**Entries provided**.

*** Begin section ***

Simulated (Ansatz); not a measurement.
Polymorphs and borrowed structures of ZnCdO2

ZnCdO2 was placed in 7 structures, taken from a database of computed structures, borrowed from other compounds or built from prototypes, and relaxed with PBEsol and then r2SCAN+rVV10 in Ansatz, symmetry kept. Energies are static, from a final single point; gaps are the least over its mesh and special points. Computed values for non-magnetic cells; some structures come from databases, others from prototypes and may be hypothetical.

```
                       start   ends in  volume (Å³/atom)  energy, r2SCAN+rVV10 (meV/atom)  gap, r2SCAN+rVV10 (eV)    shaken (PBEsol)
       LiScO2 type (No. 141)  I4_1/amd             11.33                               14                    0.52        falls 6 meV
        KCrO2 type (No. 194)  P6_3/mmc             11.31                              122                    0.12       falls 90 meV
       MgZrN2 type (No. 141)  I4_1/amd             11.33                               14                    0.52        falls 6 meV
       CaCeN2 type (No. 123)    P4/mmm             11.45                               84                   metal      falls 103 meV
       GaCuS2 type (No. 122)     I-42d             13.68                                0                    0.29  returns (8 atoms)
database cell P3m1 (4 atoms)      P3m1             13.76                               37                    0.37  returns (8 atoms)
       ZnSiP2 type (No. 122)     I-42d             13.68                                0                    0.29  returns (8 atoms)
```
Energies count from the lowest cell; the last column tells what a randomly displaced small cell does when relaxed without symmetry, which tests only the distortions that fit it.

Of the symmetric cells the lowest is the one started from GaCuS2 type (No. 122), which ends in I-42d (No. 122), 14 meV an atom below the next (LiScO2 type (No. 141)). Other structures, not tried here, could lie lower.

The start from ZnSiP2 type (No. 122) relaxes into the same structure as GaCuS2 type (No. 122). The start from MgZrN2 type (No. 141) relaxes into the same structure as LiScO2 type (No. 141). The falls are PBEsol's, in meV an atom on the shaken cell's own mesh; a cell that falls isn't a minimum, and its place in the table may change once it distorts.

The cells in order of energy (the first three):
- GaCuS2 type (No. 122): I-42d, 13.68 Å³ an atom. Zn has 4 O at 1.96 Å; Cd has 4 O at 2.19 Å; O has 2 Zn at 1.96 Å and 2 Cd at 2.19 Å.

*** End section ***

**Work task**.
Reproduce verbatim only the segment of the listing bounded by the line containing "Energies count from" and the line containing "The cells in", with both boundary lines included.

**Exercise solution**.
Energies count from the lowest cell; the last column tells what a randomly displaced small cell does when relaxed without symmetry, which tests only the distortions that fit it.

Of the symmetric cells the lowest is the one started from GaCuS2 type (No. 122), which ends in I-42d (No. 122), 14 meV an atom below the next (LiScO2 type (No. 141)). Other structures, not tried here, could lie lower.

The start from ZnSiP2 type (No. 122) relaxes into the same structure as GaCuS2 type (No. 122). The start from MgZrN2 type (No. 141) relaxes into the same structure as LiScO2 type (No. 141). The falls are PBEsol's, in meV an atom on the shaken cell's own mesh; a cell that falls isn't a minimum, and its place in the table may change once it distorts.

The cells in order of energy (the first three):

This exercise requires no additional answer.